**Data:**
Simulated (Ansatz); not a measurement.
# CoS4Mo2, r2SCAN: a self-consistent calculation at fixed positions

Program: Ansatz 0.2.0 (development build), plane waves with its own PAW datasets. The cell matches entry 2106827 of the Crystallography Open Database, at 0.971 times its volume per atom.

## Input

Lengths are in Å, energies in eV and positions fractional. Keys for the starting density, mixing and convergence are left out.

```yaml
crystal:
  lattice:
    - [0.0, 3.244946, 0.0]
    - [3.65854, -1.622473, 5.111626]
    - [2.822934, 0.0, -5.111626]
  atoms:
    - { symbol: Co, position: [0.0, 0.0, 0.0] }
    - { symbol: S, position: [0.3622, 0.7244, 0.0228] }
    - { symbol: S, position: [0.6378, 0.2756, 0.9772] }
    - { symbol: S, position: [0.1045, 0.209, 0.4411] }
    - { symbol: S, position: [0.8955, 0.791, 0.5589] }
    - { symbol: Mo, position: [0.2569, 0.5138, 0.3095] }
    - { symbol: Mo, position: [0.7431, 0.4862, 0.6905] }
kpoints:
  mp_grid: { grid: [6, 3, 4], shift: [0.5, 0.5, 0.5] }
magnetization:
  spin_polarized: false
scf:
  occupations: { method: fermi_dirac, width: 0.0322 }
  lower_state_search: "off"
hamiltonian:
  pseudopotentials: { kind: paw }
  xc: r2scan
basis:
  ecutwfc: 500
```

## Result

**Assignment:** The records above should be restated word for word in their entirety.

**Expected answer:**
Simulated (Ansatz); not a measurement.
# CoS4Mo2, r2SCAN: a self-consistent calculation at fixed positions

Program: Ansatz 0.2.0 (development build), plane waves with its own PAW datasets. The cell matches entry 2106827 of the Crystallography Open Database, at 0.971 times its volume per atom.

## Input

Lengths are in Å, energies in eV and positions fractional. Keys for the starting density, mixing and convergence are left out.

```yaml
crystal:
  lattice:
    - [0.0, 3.244946, 0.0]
    - [3.65854, -1.622473, 5.111626]
    - [2.822934, 0.0, -5.111626]
  atoms:
    - { symbol: Co, position: [0.0, 0.0, 0.0] }
    - { symbol: S, position: [0.3622, 0.7244, 0.0228] }
    - { symbol: S, position: [0.6378, 0.2756, 0.9772] }
    - { symbol: S, position: [0.1045, 0.209, 0.4411] }
    - { symbol: S, position: [0.8955, 0.791, 0.5589] }
    - { symbol: Mo, position: [0.2569, 0.5138, 0.3095] }
    - { symbol: Mo, position: [0.7431, 0.4862, 0.6905] }
kpoints:
  mp_grid: { grid: [6, 3, 4], shift: [0.5, 0.5, 0.5] }
magnetization:
  spin_polarized: false
scf:
  occupations: { method: fermi_dirac, width: 0.0322 }
  lower_state_search: "off"
hamiltonian:
  pseudopotentials: { kind: paw }
  xc: r2scan
basis:
  ecutwfc: 500
```

## Result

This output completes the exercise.